═══

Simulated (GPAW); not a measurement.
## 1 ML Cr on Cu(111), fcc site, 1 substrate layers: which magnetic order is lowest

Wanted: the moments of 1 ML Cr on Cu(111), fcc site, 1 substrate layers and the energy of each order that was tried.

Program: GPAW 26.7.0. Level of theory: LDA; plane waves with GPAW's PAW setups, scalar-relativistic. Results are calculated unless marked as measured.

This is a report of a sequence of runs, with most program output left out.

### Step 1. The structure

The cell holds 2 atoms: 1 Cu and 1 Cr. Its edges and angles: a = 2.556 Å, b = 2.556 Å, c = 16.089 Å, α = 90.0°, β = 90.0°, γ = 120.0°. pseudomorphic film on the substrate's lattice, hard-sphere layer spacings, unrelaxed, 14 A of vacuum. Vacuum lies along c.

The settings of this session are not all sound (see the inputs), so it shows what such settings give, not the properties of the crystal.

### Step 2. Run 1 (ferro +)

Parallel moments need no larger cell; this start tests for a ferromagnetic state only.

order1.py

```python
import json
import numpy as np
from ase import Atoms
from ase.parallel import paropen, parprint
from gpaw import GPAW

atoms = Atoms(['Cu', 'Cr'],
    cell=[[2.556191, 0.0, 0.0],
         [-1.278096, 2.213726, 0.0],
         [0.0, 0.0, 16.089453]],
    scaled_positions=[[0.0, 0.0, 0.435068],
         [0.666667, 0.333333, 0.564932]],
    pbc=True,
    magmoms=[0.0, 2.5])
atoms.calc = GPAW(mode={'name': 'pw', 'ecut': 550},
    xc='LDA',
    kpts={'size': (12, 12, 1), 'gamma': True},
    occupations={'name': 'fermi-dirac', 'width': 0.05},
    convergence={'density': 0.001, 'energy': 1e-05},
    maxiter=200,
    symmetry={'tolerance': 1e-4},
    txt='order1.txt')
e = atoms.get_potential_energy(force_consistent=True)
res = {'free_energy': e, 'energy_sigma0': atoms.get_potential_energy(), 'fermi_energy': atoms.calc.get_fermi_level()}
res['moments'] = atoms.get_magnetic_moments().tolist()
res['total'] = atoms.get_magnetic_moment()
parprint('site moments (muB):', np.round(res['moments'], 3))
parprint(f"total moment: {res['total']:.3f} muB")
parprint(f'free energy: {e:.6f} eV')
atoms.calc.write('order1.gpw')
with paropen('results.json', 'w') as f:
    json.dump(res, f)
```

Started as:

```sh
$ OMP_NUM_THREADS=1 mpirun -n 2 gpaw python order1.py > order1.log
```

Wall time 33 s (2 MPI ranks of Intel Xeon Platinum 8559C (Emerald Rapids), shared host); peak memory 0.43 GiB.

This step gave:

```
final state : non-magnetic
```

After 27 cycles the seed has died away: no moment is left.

═══

WORK TASK:
Could you retype exactly the lines from the first one of the records through the line containing "Wanted: the moments", both included, and nothing more?

TASK RESULT:
Simulated (GPAW); not a measurement.
## 1 ML Cr on Cu(111), fcc site, 1 substrate layers: which magnetic order is lowest

Wanted: the moments of 1 ML Cr on Cu(111), fcc site, 1 substrate layers and the energy of each order that was tried.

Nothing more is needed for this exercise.